:: Activity ::
Every entry should be reproduced word for word.

:: Information given ::
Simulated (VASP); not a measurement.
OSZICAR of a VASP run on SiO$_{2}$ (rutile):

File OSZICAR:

:: Answer area ::
Simulated (VASP); not a measurement.
OSZICAR of a VASP run on SiO$_{2}$ (rutile):

File OSZICAR:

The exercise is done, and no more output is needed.